*EXERCISE*
Nothing but the lines from the start of the records below through the line that has "the withheld values?" should appear, each exactly as given.

*INFORMATION PROVIDED*
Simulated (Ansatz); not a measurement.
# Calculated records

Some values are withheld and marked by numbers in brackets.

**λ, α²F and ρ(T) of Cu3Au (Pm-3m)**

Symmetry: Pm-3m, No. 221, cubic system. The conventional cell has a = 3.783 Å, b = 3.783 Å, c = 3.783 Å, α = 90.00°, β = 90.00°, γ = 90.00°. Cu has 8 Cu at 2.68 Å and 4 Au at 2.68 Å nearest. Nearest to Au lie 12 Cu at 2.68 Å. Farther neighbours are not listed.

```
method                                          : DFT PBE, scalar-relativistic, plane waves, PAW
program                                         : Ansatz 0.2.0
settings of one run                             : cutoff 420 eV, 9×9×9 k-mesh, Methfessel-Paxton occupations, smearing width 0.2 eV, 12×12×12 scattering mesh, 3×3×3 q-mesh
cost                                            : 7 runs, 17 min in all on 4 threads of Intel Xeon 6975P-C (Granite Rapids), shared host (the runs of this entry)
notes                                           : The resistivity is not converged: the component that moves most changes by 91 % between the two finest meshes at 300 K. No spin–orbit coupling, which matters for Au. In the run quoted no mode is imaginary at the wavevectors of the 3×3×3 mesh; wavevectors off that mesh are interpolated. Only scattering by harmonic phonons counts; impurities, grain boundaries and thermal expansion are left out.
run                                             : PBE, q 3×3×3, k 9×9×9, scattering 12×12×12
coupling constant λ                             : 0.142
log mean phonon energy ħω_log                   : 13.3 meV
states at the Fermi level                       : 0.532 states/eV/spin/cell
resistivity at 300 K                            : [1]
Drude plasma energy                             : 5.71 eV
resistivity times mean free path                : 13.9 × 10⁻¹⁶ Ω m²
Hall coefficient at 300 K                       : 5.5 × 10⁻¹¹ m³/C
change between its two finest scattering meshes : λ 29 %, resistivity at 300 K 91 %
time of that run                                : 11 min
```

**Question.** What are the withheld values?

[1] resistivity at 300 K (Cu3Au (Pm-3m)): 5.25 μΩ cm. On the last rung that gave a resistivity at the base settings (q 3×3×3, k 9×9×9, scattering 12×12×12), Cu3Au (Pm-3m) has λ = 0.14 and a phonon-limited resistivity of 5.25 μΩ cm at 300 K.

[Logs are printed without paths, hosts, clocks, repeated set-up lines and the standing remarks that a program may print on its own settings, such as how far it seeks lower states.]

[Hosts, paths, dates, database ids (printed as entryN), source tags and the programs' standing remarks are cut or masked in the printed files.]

*RESPONSE AREA*
Simulated (Ansatz); not a measurement.
# Calculated records

Some values are withheld and marked by numbers in brackets.

**λ, α²F and ρ(T) of Cu3Au (Pm-3m)**

Symmetry: Pm-3m, No. 221, cubic system. The conventional cell has a = 3.783 Å, b = 3.783 Å, c = 3.783 Å, α = 90.00°, β = 90.00°, γ = 90.00°. Cu has 8 Cu at 2.68 Å and 4 Au at 2.68 Å nearest. Nearest to Au lie 12 Cu at 2.68 Å. Farther neighbours are not listed.

```
method                                          : DFT PBE, scalar-relativistic, plane waves, PAW
program                                         : Ansatz 0.2.0
settings of one run                             : cutoff 420 eV, 9×9×9 k-mesh, Methfessel-Paxton occupations, smearing width 0.2 eV, 12×12×12 scattering mesh, 3×3×3 q-mesh
cost                                            : 7 runs, 17 min in all on 4 threads of Intel Xeon 6975P-C (Granite Rapids), shared host (the runs of this entry)
notes                                           : The resistivity is not converged: the component that moves most changes by 91 % between the two finest meshes at 300 K. No spin–orbit coupling, which matters for Au. In the run quoted no mode is imaginary at the wavevectors of the 3×3×3 mesh; wavevectors off that mesh are interpolated. Only scattering by harmonic phonons counts; impurities, grain boundaries and thermal expansion are left out.
run                                             : PBE, q 3×3×3, k 9×9×9, scattering 12×12×12
coupling constant λ                             : 0.142
log mean phonon energy ħω_log                   : 13.3 meV
states at the Fermi level                       : 0.532 states/eV/spin/cell
resistivity at 300 K                            : [1]
Drude plasma energy                             : 5.71 eV
resistivity times mean free path                : 13.9 × 10⁻¹⁶ Ω m²
Hall coefficient at 300 K                       : 5.5 × 10⁻¹¹ m³/C
change between its two finest scattering meshes : λ 29 %, resistivity at 300 K 91 %
time of that run                                : 11 min
```

**Question.** What are the withheld values?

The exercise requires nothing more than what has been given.